In the listing below, write out exactly each line from the first through the one containing "This step: GPAW".

**DATA SECTION**
=======
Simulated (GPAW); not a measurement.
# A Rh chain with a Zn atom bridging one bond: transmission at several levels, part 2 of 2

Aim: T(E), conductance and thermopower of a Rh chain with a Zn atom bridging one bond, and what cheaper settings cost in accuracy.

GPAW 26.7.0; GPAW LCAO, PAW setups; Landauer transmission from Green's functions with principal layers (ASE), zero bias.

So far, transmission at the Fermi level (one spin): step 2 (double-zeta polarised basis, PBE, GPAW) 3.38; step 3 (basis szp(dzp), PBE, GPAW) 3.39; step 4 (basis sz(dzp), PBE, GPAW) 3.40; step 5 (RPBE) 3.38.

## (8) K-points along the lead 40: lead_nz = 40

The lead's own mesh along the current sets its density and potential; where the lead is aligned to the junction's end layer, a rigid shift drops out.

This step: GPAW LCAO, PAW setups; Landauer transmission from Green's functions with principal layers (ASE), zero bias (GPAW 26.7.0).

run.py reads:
=======

**WRITTEN REPLY**
Simulated (GPAW); not a measurement.
# A Rh chain with a Zn atom bridging one bond: transmission at several levels, part 2 of 2

Aim: T(E), conductance and thermopower of a Rh chain with a Zn atom bridging one bond, and what cheaper settings cost in accuracy.

GPAW 26.7.0; GPAW LCAO, PAW setups; Landauer transmission from Green's functions with principal layers (ASE), zero bias.

So far, transmission at the Fermi level (one spin): step 2 (double-zeta polarised basis, PBE, GPAW) 3.38; step 3 (basis szp(dzp), PBE, GPAW) 3.39; step 4 (basis sz(dzp), PBE, GPAW) 3.40; step 5 (RPBE) 3.38.

## (8) K-points along the lead 40: lead_nz = 40

The lead's own mesh along the current sets its density and potential; where the lead is aligned to the junction's end layer, a rigid shift drops out.

This step: GPAW LCAO, PAW setups; Landauer transmission from Green's functions with principal layers (ASE), zero bias (GPAW 26.7.0).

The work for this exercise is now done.